WORK REQUEST: Could you output the complete listing given below exactly?

THE DATA:
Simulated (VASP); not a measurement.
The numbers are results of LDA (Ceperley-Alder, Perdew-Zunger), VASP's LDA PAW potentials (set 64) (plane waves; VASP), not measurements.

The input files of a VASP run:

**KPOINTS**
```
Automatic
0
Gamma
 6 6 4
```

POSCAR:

WRITTEN RESPONSE:
Simulated (VASP); not a measurement.
The numbers are results of LDA (Ceperley-Alder, Perdew-Zunger), VASP's LDA PAW potentials (set 64) (plane waves; VASP), not measurements.

The input files of a VASP run:

**KPOINTS**
```
Automatic
0
Gamma
 6 6 4
```

POSCAR:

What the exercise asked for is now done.